> _DATASET_
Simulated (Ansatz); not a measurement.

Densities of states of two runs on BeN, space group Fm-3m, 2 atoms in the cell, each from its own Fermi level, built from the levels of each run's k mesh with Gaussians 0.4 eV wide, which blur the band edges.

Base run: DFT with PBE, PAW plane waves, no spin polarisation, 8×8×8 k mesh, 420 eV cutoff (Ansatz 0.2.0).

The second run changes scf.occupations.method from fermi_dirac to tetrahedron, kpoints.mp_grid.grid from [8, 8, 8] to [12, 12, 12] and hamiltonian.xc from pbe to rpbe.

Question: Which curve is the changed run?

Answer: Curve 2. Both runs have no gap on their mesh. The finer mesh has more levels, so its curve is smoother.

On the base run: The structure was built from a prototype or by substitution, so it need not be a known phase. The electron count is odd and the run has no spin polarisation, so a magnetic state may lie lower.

> _WORK INSTRUCTION_
Print out the full listing above, word for word.

> _SOLUTION_
Simulated (Ansatz); not a measurement.

Densities of states of two runs on BeN, space group Fm-3m, 2 atoms in the cell, each from its own Fermi level, built from the levels of each run's k mesh with Gaussians 0.4 eV wide, which blur the band edges.

Base run: DFT with PBE, PAW plane waves, no spin polarisation, 8×8×8 k mesh, 420 eV cutoff (Ansatz 0.2.0).

The second run changes scf.occupations.method from fermi_dirac to tetrahedron, kpoints.mp_grid.grid from [8, 8, 8] to [12, 12, 12] and hamiltonian.xc from pbe to rpbe.

Question: Which curve is the changed run?

Answer: Curve 2. Both runs have no gap on their mesh. The finer mesh has more levels, so its curve is smoother.

On the base run: The structure was built from a prototype or by substitution, so it need not be a known phase. The electron count is odd and the run has no spin polarisation, so a magnetic state may lie lower.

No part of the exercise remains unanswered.